■ Work item
Restate each entry below without changing a word.

■ Records supplied
● ● ● ● ●

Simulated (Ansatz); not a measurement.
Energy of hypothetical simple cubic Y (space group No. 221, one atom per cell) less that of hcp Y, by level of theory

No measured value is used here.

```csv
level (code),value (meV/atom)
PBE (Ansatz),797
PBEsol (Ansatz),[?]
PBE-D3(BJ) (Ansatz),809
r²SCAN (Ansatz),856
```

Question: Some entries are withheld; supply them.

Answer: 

● ● ● ● ●

■ Written answer
Simulated (Ansatz); not a measurement.
Energy of hypothetical simple cubic Y (space group No. 221, one atom per cell) less that of hcp Y, by level of theory

No measured value is used here.

```csv
level (code),value (meV/atom)
PBE (Ansatz),797
PBEsol (Ansatz),[?]
PBE-D3(BJ) (Ansatz),809
r²SCAN (Ansatz),856
```

Question: Some entries are withheld; supply them.

Answer: 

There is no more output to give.